**** Given data ****

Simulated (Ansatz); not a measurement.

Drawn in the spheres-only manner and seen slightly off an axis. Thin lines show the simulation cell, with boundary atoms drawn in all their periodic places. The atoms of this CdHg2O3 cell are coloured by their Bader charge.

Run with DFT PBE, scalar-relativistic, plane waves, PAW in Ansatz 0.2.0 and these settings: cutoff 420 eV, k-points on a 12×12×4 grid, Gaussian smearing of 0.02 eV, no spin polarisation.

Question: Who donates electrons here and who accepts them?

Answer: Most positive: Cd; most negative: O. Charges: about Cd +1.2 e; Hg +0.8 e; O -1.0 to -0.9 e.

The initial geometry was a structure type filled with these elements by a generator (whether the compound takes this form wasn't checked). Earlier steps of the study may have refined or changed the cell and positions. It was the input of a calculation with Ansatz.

****

## Work order
Every entry must be set down exactly, with nothing left out.

## Worked solution
Simulated (Ansatz); not a measurement.

Drawn in the spheres-only manner and seen slightly off an axis. Thin lines show the simulation cell, with boundary atoms drawn in all their periodic places. The atoms of this CdHg2O3 cell are coloured by their Bader charge.

Run with DFT PBE, scalar-relativistic, plane waves, PAW in Ansatz 0.2.0 and these settings: cutoff 420 eV, k-points on a 12×12×4 grid, Gaussian smearing of 0.02 eV, no spin polarisation.

Question: Who donates electrons here and who accepts them?

Answer: Most positive: Cd; most negative: O. Charges: about Cd +1.2 e; Hg +0.8 e; O -1.0 to -0.9 e.

The initial geometry was a structure type filled with these elements by a generator (whether the compound takes this form wasn't checked). Earlier steps of the study may have refined or changed the cell and positions. It was the input of a calculation with Ansatz.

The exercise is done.